## Assigned task
The records are to be restated in their entirety, word for word.

***** Record extracts
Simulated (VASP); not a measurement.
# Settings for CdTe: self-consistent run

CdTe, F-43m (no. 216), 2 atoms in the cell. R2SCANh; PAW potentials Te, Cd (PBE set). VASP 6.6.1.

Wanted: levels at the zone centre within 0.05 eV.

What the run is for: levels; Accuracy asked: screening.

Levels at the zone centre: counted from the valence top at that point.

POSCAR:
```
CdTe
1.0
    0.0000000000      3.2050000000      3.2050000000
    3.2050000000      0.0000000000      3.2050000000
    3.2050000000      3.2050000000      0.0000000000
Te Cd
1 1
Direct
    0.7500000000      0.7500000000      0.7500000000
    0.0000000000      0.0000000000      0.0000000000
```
**********

## Expected answer
Simulated (VASP); not a measurement.
# Settings for CdTe: self-consistent run

CdTe, F-43m (no. 216), 2 atoms in the cell. R2SCANh; PAW potentials Te, Cd (PBE set). VASP 6.6.1.

Wanted: levels at the zone centre within 0.05 eV.

What the run is for: levels; Accuracy asked: screening.

Levels at the zone centre: counted from the valence top at that point.

POSCAR:
```
CdTe
1.0
    0.0000000000      3.2050000000      3.2050000000
    3.2050000000      0.0000000000      3.2050000000
    3.2050000000      3.2050000000      0.0000000000
Te Cd
1 1
Direct
    0.7500000000      0.7500000000      0.7500000000
    0.0000000000      0.0000000000      0.0000000000
```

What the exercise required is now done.